Work item: In the records below, find the line holding "A: Peaks at" and the line holding "Spin-orbit coupling is not included.". Set down both, with every line between them, exactly.

══════════

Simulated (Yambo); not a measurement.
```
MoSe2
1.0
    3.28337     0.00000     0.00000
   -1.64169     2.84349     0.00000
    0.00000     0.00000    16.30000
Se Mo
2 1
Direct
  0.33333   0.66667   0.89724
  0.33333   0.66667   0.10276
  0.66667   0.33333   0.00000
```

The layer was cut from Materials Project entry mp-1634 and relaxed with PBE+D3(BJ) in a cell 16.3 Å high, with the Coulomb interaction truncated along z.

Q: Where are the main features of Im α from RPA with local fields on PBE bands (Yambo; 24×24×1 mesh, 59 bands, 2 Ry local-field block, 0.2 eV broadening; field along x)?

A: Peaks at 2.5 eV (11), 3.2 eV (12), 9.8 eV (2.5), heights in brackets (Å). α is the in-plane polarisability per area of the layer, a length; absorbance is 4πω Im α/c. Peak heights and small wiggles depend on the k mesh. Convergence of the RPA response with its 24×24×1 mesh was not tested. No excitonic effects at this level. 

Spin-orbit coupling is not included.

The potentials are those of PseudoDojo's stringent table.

══════════

Response:
A: Peaks at 2.5 eV (11), 3.2 eV (12), 9.8 eV (2.5), heights in brackets (Å). α is the in-plane polarisability per area of the layer, a length; absorbance is 4πω Im α/c. Peak heights and small wiggles depend on the k mesh. Convergence of the RPA response with its 24×24×1 mesh was not tested. No excitonic effects at this level. 

Spin-orbit coupling is not included.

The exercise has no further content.